━━ The data
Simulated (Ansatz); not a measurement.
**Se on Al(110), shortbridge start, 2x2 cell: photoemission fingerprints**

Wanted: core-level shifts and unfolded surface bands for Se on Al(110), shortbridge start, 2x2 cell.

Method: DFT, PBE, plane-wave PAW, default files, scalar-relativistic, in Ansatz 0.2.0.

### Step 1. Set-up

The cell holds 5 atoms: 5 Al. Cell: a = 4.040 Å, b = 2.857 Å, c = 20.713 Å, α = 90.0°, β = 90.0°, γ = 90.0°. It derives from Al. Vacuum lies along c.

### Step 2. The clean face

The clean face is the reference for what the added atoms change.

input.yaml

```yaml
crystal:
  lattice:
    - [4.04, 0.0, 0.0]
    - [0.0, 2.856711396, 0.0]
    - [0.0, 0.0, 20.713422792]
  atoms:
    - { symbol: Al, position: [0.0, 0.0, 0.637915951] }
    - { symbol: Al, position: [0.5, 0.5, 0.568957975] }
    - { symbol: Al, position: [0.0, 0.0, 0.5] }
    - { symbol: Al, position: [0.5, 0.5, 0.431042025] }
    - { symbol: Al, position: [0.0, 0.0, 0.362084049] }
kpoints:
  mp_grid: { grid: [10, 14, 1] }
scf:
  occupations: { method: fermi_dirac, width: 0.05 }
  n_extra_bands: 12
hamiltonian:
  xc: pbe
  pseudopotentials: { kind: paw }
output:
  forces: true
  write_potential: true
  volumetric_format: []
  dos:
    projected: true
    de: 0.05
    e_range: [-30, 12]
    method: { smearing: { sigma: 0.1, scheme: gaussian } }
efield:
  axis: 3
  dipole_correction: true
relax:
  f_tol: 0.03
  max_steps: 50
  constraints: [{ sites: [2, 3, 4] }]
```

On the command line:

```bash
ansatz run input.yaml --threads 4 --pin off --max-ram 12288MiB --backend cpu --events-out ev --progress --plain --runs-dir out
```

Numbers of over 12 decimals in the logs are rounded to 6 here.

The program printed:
━━━━

*Work item*.
Exactly as written, repeat each line from the beginning of the data above to the line containing "Numbers of over", inclusive.

*Exercise result*.
Simulated (Ansatz); not a measurement.
**Se on Al(110), shortbridge start, 2x2 cell: photoemission fingerprints**

Wanted: core-level shifts and unfolded surface bands for Se on Al(110), shortbridge start, 2x2 cell.

Method: DFT, PBE, plane-wave PAW, default files, scalar-relativistic, in Ansatz 0.2.0.

### Step 1. Set-up

The cell holds 5 atoms: 5 Al. Cell: a = 4.040 Å, b = 2.857 Å, c = 20.713 Å, α = 90.0°, β = 90.0°, γ = 90.0°. It derives from Al. Vacuum lies along c.

### Step 2. The clean face

The clean face is the reference for what the added atoms change.

input.yaml

```yaml
crystal:
  lattice:
    - [4.04, 0.0, 0.0]
    - [0.0, 2.856711396, 0.0]
    - [0.0, 0.0, 20.713422792]
  atoms:
    - { symbol: Al, position: [0.0, 0.0, 0.637915951] }
    - { symbol: Al, position: [0.5, 0.5, 0.568957975] }
    - { symbol: Al, position: [0.0, 0.0, 0.5] }
    - { symbol: Al, position: [0.5, 0.5, 0.431042025] }
    - { symbol: Al, position: [0.0, 0.0, 0.362084049] }
kpoints:
  mp_grid: { grid: [10, 14, 1] }
scf:
  occupations: { method: fermi_dirac, width: 0.05 }
  n_extra_bands: 12
hamiltonian:
  xc: pbe
  pseudopotentials: { kind: paw }
output:
  forces: true
  write_potential: true
  volumetric_format: []
  dos:
    projected: true
    de: 0.05
    e_range: [-30, 12]
    method: { smearing: { sigma: 0.1, scheme: gaussian } }
efield:
  axis: 3
  dipole_correction: true
relax:
  f_tol: 0.03
  max_steps: 50
  constraints: [{ sites: [2, 3, 4] }]
```

On the command line:

```bash
ansatz run input.yaml --threads 4 --pin off --max-ram 12288MiB --backend cpu --events-out ev --progress --plain --runs-dir out
```

Numbers of over 12 decimals in the logs are rounded to 6 here.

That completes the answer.